> _Requirement_: What do the lines say, reproduced word for word, from the first of the entries below through the line bearing "give this curve?"?

** Material provided follows **
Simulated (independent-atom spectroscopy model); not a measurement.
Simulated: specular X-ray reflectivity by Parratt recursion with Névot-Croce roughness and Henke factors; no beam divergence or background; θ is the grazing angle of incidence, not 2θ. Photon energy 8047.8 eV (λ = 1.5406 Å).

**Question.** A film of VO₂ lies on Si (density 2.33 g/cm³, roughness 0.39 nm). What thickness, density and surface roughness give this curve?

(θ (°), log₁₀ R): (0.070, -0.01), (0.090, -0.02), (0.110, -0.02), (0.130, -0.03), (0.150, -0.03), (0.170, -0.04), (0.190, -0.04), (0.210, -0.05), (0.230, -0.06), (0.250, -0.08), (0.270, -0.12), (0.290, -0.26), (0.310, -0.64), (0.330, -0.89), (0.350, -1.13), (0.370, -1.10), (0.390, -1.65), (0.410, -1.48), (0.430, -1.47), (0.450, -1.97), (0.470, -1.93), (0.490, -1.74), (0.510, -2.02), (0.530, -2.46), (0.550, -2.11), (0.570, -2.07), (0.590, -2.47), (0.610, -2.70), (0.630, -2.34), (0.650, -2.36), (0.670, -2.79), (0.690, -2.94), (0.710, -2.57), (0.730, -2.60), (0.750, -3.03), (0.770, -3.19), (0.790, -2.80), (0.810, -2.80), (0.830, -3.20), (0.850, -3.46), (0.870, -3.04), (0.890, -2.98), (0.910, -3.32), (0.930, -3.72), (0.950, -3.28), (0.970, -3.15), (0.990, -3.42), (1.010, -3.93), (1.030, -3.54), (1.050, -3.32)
** End of Material provided **

> _Task response_:
Simulated (independent-atom spectroscopy model); not a measurement.
Simulated: specular X-ray reflectivity by Parratt recursion with Névot-Croce roughness and Henke factors; no beam divergence or background; θ is the grazing angle of incidence, not 2θ. Photon energy 8047.8 eV (λ = 1.5406 Å).

**Question.** A film of VO₂ lies on Si (density 2.33 g/cm³, roughness 0.39 nm). What thickness, density and surface roughness give this curve?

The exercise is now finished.